*ACTION ITEM:* Set out exactly, line by line, the stretch of data below that begins at the line containing "cell | 70 | 70 |" and ends at the line containing "Site moments also", with both ends kept.

##### RECORDS PROVIDED #####

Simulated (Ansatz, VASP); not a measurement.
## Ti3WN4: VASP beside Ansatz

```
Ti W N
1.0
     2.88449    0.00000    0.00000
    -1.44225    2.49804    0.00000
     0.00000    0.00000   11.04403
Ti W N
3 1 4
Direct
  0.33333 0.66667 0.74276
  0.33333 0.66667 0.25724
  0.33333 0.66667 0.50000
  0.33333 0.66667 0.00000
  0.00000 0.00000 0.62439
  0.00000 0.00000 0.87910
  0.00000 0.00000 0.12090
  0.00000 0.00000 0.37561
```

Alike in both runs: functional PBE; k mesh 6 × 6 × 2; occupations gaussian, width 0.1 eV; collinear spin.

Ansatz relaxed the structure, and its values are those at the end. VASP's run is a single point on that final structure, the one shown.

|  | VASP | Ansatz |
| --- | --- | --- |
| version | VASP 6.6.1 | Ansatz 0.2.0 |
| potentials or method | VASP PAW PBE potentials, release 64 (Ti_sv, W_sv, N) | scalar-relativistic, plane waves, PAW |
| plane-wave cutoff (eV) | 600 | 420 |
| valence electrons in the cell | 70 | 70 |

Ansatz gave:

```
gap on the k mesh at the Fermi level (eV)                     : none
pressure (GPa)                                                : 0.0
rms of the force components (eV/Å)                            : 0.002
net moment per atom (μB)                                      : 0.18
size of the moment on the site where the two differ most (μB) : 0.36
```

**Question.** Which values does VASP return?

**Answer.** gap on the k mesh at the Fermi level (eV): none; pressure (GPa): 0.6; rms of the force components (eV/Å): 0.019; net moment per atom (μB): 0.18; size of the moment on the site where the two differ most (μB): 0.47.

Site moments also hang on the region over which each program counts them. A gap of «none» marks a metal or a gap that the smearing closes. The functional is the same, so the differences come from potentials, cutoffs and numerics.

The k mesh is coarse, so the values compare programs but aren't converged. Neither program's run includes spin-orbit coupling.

#####

*ANSWER SPACE:*
| valence electrons in the cell | 70 | 70 |

Ansatz gave:

```
gap on the k mesh at the Fermi level (eV)                     : none
pressure (GPa)                                                : 0.0
rms of the force components (eV/Å)                            : 0.002
net moment per atom (μB)                                      : 0.18
size of the moment on the site where the two differ most (μB) : 0.36
```

**Question.** Which values does VASP return?

**Answer.** gap on the k mesh at the Fermi level (eV): none; pressure (GPa): 0.6; rms of the force components (eV/Å): 0.019; net moment per atom (μB): 0.18; size of the moment on the site where the two differ most (μB): 0.47.

Site moments also hang on the region over which each program counts them. A gap of «none» marks a metal or a gap that the smearing closes. The functional is the same, so the differences come from potentials, cutoffs and numerics.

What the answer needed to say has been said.